──────────────────────────────

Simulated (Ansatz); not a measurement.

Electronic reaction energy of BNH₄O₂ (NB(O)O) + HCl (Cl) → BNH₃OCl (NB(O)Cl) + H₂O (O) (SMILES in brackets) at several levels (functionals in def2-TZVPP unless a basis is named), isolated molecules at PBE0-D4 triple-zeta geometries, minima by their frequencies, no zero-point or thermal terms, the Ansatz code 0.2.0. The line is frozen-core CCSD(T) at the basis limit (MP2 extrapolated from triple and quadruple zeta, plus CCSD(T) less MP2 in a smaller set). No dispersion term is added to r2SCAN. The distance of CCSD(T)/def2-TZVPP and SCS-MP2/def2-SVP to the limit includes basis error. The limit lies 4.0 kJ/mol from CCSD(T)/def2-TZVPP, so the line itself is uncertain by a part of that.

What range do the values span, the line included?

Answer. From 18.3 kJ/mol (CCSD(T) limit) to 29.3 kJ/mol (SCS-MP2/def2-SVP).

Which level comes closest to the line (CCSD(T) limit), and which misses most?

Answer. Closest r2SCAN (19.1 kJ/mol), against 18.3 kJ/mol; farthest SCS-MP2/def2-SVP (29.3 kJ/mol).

──────────────────────────────

## Assigned task
In the listing above, find the line containing "What range do" and the line containing "Which level comes". Output them and every line between, exactly, and nothing else.

## Result
What range do the values span, the line included?

Answer. From 18.3 kJ/mol (CCSD(T) limit) to 29.3 kJ/mol (SCS-MP2/def2-SVP).

Which level comes closest to the line (CCSD(T) limit), and which misses most?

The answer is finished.